**Given records**
*** Block opens ***

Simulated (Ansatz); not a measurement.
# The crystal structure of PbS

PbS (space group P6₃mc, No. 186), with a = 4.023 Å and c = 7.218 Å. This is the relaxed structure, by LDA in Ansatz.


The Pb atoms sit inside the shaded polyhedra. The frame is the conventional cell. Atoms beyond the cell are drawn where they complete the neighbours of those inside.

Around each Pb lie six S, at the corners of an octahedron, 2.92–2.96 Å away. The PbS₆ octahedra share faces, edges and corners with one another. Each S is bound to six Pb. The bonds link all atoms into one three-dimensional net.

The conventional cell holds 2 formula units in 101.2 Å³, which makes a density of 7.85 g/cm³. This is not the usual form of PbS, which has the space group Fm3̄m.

*** Block closes ***

Your response should be the lines above from the first to the one containing "Around each Pb", inclusive, each given exactly.

**Exercise solution**
Simulated (Ansatz); not a measurement.
# The crystal structure of PbS

PbS (space group P6₃mc, No. 186), with a = 4.023 Å and c = 7.218 Å. This is the relaxed structure, by LDA in Ansatz.


The Pb atoms sit inside the shaded polyhedra. The frame is the conventional cell. Atoms beyond the cell are drawn where they complete the neighbours of those inside.

Around each Pb lie six S, at the corners of an octahedron, 2.92–2.96 Å away. The PbS₆ octahedra share faces, edges and corners with one another. Each S is bound to six Pb. The bonds link all atoms into one three-dimensional net.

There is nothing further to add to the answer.